⟨

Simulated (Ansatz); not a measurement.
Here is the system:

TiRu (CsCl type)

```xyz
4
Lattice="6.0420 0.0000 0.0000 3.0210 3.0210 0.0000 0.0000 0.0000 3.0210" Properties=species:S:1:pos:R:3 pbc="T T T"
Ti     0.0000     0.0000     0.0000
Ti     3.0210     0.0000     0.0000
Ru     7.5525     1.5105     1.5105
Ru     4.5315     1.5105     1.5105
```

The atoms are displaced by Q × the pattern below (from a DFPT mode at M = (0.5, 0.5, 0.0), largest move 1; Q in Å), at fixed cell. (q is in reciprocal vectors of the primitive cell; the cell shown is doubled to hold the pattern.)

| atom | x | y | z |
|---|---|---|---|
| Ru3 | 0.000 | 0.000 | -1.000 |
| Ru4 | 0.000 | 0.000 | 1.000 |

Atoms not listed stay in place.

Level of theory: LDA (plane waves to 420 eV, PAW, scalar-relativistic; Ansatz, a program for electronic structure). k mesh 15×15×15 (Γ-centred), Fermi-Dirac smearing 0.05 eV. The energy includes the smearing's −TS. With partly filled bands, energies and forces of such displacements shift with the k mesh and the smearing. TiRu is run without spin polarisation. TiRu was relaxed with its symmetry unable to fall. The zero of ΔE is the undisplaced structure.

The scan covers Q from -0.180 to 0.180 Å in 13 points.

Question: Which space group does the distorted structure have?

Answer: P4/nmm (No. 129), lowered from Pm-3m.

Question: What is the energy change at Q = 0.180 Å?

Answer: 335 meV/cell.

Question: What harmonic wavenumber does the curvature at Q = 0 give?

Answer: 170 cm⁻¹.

⟩

> **Work task**:
The material is to be output in full, exactly as it stands.

> **Exercise response**:
Simulated (Ansatz); not a measurement.
Here is the system:

TiRu (CsCl type)

```xyz
4
Lattice="6.0420 0.0000 0.0000 3.0210 3.0210 0.0000 0.0000 0.0000 3.0210" Properties=species:S:1:pos:R:3 pbc="T T T"
Ti     0.0000     0.0000     0.0000
Ti     3.0210     0.0000     0.0000
Ru     7.5525     1.5105     1.5105
Ru     4.5315     1.5105     1.5105
```

The atoms are displaced by Q × the pattern below (from a DFPT mode at M = (0.5, 0.5, 0.0), largest move 1; Q in Å), at fixed cell. (q is in reciprocal vectors of the primitive cell; the cell shown is doubled to hold the pattern.)

| atom | x | y | z |
|---|---|---|---|
| Ru3 | 0.000 | 0.000 | -1.000 |
| Ru4 | 0.000 | 0.000 | 1.000 |

Atoms not listed stay in place.

Level of theory: LDA (plane waves to 420 eV, PAW, scalar-relativistic; Ansatz, a program for electronic structure). k mesh 15×15×15 (Γ-centred), Fermi-Dirac smearing 0.05 eV. The energy includes the smearing's −TS. With partly filled bands, energies and forces of such displacements shift with the k mesh and the smearing. TiRu is run without spin polarisation. TiRu was relaxed with its symmetry unable to fall. The zero of ΔE is the undisplaced structure.

The scan covers Q from -0.180 to 0.180 Å in 13 points.

Question: Which space group does the distorted structure have?

Answer: P4/nmm (No. 129), lowered from Pm-3m.

Question: What is the energy change at Q = 0.180 Å?

Answer: 335 meV/cell.

Question: What harmonic wavenumber does the curvature at Q = 0 give?

Answer: 170 cm⁻¹.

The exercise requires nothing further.